▸ **Raw data**:
********************

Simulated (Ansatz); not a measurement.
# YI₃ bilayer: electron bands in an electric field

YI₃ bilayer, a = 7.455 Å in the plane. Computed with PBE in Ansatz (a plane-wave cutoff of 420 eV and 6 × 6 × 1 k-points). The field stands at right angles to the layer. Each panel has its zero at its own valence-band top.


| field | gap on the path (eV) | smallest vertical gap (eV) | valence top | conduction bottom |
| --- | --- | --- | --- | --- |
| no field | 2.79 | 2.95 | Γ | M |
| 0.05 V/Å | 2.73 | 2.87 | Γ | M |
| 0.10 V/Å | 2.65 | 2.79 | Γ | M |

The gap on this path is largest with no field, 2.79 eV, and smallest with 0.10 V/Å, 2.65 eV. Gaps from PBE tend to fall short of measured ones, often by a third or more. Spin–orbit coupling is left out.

********************

Starting at the line above that contains "conduction bottom |", repeat each line exactly up to and including the line that contains "2.79 | Γ | M |", and stop there.

| field | gap on the path (eV) | smallest vertical gap (eV) | valence top | conduction bottom |
| --- | --- | --- | --- | --- |
| no field | 2.79 | 2.95 | Γ | M |
| 0.05 V/Å | 2.73 | 2.87 | Γ | M |
| 0.10 V/Å | 2.65 | 2.79 | Γ | M |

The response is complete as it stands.